= Work task =
Restate each record exactly as it was written.

☆ ☆ ☆ ☆ ☆ ☆ ☆
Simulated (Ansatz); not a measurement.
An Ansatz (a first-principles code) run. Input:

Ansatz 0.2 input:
☆ ☆ ☆ ☆ ☆ ☆ ☆

= Your response =
Simulated (Ansatz); not a measurement.
An Ansatz (a first-principles code) run. Input:

Ansatz 0.2 input:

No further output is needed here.